ASSIGNMENT>
Repeat verbatim, and only, the lines of the data below, beginning at the line that contains "mesh: 8 × 8 × 6" and stopping after the line that contains "Question: Estimate the wall time of this run.".

EXTRACTED INFORMATION>
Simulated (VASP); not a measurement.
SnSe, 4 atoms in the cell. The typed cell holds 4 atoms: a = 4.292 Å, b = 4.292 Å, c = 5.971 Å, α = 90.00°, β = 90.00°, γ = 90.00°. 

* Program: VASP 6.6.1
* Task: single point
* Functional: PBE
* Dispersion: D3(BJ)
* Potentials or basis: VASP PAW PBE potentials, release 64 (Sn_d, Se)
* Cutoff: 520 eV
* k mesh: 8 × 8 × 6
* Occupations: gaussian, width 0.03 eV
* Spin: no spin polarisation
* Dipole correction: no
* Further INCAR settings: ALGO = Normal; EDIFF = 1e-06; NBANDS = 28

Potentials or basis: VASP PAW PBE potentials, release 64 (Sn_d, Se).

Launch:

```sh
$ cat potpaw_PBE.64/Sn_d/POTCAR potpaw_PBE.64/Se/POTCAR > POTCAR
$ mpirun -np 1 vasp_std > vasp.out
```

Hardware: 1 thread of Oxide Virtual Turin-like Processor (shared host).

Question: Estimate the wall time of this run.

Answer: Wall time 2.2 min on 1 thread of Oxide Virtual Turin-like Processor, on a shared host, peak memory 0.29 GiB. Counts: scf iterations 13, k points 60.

TASK SOLUTION>
* k mesh: 8 × 8 × 6
* Occupations: gaussian, width 0.03 eV
* Spin: no spin polarisation
* Dipole correction: no
* Further INCAR settings: ALGO = Normal; EDIFF = 1e-06; NBANDS = 28

Potentials or basis: VASP PAW PBE potentials, release 64 (Sn_d, Se).

Launch:

```sh
$ cat potpaw_PBE.64/Sn_d/POTCAR potpaw_PBE.64/Se/POTCAR > POTCAR
$ mpirun -np 1 vasp_std > vasp.out
```

Hardware: 1 thread of Oxide Virtual Turin-like Processor (shared host).

Question: Estimate the wall time of this run.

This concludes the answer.